Nothing in the records should be altered; retype them all exactly.

RECORDS PROVIDED Start Marker

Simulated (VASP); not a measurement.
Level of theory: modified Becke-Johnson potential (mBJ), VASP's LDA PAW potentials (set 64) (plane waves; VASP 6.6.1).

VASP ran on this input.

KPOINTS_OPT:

RECORDS PROVIDED End Marker

## EXERCISE SOLUTION
Simulated (VASP); not a measurement.
Level of theory: modified Becke-Johnson potential (mBJ), VASP's LDA PAW potentials (set 64) (plane waves; VASP 6.6.1).

VASP ran on this input.

KPOINTS_OPT:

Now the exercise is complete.